==============================

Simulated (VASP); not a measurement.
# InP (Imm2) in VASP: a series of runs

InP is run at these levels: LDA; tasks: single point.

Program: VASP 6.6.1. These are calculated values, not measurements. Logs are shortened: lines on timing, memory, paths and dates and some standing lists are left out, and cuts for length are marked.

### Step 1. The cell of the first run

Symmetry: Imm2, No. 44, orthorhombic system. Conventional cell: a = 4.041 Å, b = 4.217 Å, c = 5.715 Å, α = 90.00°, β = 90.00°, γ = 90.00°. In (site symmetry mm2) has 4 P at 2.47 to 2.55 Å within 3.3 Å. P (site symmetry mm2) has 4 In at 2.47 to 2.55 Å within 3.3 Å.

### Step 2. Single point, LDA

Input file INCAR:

==============================

• **TASK ITEM**:
In full and word for word, restate the data.

• **TASK OUTPUT**:
Simulated (VASP); not a measurement.
# InP (Imm2) in VASP: a series of runs

InP is run at these levels: LDA; tasks: single point.

Program: VASP 6.6.1. These are calculated values, not measurements. Logs are shortened: lines on timing, memory, paths and dates and some standing lists are left out, and cuts for length are marked.

### Step 1. The cell of the first run

Symmetry: Imm2, No. 44, orthorhombic system. Conventional cell: a = 4.041 Å, b = 4.217 Å, c = 5.715 Å, α = 90.00°, β = 90.00°, γ = 90.00°. In (site symmetry mm2) has 4 P at 2.47 to 2.55 Å within 3.3 Å. P (site symmetry mm2) has 4 In at 2.47 to 2.55 Å within 3.3 Å.

### Step 2. Single point, LDA

Input file INCAR:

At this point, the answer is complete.